** Data shown follows **

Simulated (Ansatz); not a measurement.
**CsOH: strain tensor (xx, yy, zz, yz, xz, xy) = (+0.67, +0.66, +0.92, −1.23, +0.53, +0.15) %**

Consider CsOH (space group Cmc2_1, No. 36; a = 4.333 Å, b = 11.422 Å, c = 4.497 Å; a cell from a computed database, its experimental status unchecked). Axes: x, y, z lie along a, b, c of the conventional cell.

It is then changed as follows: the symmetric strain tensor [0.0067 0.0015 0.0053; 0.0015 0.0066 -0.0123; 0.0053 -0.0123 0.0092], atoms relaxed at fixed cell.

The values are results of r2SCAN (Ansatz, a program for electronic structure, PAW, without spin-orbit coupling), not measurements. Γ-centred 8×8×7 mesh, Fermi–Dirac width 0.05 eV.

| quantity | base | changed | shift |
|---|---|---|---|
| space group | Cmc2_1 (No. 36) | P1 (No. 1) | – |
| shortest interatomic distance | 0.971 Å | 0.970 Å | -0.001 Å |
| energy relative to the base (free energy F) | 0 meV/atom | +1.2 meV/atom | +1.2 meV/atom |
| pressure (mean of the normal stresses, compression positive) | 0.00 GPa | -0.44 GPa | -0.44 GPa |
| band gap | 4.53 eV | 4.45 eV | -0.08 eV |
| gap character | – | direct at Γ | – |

** End of Data shown **

» **Work request**
Of all the entries above, output exactly the lines between the one holding "P1 (No. 1) | – |" and the one holding "eV | -0.08 eV |", inclusive.

» **Task result**
| space group | Cmc2_1 (No. 36) | P1 (No. 1) | – |
| shortest interatomic distance | 0.971 Å | 0.970 Å | -0.001 Å |
| energy relative to the base (free energy F) | 0 meV/atom | +1.2 meV/atom | +1.2 meV/atom |
| pressure (mean of the normal stresses, compression positive) | 0.00 GPa | -0.44 GPa | -0.44 GPa |
| band gap | 4.53 eV | 4.45 eV | -0.08 eV |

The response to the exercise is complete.